● **Work item**
Every line from the one with "The fields are those of the relaxed geometry." to the one with "Question: Read the bonding off the picture.", including those two, is to be copied exactly; all other lines of the entries below are left out.

● **Information shown**
----------------------------------------

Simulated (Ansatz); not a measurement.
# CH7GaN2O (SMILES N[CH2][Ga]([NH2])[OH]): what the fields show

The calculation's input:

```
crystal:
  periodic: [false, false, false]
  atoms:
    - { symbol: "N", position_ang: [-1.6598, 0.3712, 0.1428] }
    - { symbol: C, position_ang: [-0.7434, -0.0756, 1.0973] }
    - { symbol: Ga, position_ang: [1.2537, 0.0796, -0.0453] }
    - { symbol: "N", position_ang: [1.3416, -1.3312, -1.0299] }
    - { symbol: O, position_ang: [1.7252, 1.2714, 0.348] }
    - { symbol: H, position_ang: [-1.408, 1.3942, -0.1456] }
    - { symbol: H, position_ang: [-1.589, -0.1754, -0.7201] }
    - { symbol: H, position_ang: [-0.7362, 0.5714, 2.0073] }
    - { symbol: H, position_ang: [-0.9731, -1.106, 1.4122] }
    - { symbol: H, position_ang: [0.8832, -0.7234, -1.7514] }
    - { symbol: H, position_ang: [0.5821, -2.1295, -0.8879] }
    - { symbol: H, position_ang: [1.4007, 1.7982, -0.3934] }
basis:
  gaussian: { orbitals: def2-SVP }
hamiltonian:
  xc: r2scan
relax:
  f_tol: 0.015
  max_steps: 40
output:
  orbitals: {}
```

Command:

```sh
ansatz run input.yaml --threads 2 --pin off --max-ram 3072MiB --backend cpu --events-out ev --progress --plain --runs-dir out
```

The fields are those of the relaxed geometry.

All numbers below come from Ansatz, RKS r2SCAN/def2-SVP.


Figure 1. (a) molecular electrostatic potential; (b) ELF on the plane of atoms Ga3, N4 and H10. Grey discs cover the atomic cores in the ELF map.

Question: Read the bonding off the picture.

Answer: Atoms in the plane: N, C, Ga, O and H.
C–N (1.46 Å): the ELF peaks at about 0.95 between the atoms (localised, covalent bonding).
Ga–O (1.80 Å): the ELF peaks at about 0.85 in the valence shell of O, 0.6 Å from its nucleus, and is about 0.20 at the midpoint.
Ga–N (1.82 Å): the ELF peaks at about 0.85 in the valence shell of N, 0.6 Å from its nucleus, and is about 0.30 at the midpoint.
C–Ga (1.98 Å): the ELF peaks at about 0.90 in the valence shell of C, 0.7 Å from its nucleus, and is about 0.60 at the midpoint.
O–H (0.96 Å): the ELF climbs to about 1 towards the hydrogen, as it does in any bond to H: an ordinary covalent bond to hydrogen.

----------------------------------------

● **Response box**
The fields are those of the relaxed geometry.

All numbers below come from Ansatz, RKS r2SCAN/def2-SVP.


Figure 1. (a) molecular electrostatic potential; (b) ELF on the plane of atoms Ga3, N4 and H10. Grey discs cover the atomic cores in the ELF map.

Question: Read the bonding off the picture.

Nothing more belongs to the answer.